· · · · ·
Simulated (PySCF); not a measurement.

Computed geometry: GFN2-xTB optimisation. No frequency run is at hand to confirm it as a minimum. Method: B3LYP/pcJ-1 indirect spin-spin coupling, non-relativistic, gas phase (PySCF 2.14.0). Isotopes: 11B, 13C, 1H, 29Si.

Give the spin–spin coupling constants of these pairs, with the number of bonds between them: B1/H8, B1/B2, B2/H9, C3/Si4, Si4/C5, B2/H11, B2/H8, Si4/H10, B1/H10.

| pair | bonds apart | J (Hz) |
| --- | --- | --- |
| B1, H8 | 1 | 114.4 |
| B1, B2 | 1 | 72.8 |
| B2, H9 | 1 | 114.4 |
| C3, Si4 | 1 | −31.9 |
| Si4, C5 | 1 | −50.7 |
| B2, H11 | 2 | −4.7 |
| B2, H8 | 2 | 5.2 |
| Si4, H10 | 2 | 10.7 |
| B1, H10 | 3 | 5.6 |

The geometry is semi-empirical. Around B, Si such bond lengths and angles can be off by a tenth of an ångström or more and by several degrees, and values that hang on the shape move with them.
· · · · ·

* _Work instruction_:
Reproduce the listing in full. Change nothing.

* _Answer box_:
Simulated (PySCF); not a measurement.

Computed geometry: GFN2-xTB optimisation. No frequency run is at hand to confirm it as a minimum. Method: B3LYP/pcJ-1 indirect spin-spin coupling, non-relativistic, gas phase (PySCF 2.14.0). Isotopes: 11B, 13C, 1H, 29Si.

Give the spin–spin coupling constants of these pairs, with the number of bonds between them: B1/H8, B1/B2, B2/H9, C3/Si4, Si4/C5, B2/H11, B2/H8, Si4/H10, B1/H10.

| pair | bonds apart | J (Hz) |
| --- | --- | --- |
| B1, H8 | 1 | 114.4 |
| B1, B2 | 1 | 72.8 |
| B2, H9 | 1 | 114.4 |
| C3, Si4 | 1 | −31.9 |
| Si4, C5 | 1 | −50.7 |
| B2, H11 | 2 | −4.7 |
| B2, H8 | 2 | 5.2 |
| Si4, H10 | 2 | 10.7 |
| B1, H10 | 3 | 5.6 |

The geometry is semi-empirical. Around B, Si such bond lengths and angles can be off by a tenth of an ångström or more and by several degrees, and values that hang on the shape move with them.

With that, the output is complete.